▶ **Assigned task**
All lines between the start of the listing below and the line containing "Consider the energy", inclusive, must be repeated exactly.

== Segment start ==

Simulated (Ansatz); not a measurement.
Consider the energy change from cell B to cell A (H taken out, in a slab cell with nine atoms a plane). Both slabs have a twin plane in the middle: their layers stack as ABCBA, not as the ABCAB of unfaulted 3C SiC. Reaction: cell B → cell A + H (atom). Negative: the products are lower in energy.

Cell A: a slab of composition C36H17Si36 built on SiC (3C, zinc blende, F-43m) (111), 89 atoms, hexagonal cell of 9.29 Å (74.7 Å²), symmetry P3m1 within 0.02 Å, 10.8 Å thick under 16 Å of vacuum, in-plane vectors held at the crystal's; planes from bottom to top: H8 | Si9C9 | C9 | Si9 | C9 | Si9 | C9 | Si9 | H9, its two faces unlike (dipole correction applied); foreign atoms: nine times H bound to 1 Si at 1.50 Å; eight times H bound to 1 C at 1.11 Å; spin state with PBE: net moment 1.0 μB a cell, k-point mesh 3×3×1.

== Segment end ==

▶ **Written reply**
Simulated (Ansatz); not a measurement.
Consider the energy change from cell B to cell A (H taken out, in a slab cell with nine atoms a plane). Both slabs have a twin plane in the middle: their layers stack as ABCBA, not as the ABCAB of unfaulted 3C SiC. Reaction: cell B → cell A + H (atom). Negative: the products are lower in energy.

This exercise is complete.